# Exercise data
+++++

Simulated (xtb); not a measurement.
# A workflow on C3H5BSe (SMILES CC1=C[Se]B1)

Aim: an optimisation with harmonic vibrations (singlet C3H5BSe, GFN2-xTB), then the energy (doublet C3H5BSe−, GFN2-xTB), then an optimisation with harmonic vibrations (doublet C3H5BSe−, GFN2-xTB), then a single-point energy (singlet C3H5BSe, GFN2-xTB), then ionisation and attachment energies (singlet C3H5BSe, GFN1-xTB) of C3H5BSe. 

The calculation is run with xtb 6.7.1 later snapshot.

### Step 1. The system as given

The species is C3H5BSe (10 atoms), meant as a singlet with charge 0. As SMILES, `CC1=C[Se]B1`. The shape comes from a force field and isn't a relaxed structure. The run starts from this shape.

+++++

# Requirement
Print every record above exactly as it stands.

# Written answer
Simulated (xtb); not a measurement.
# A workflow on C3H5BSe (SMILES CC1=C[Se]B1)

Aim: an optimisation with harmonic vibrations (singlet C3H5BSe, GFN2-xTB), then the energy (doublet C3H5BSe−, GFN2-xTB), then an optimisation with harmonic vibrations (doublet C3H5BSe−, GFN2-xTB), then a single-point energy (singlet C3H5BSe, GFN2-xTB), then ionisation and attachment energies (singlet C3H5BSe, GFN1-xTB) of C3H5BSe. 

The calculation is run with xtb 6.7.1 later snapshot.

### Step 1. The system as given

The species is C3H5BSe (10 atoms), meant as a singlet with charge 0. As SMILES, `CC1=C[Se]B1`. The shape comes from a force field and isn't a relaxed structure. The run starts from this shape.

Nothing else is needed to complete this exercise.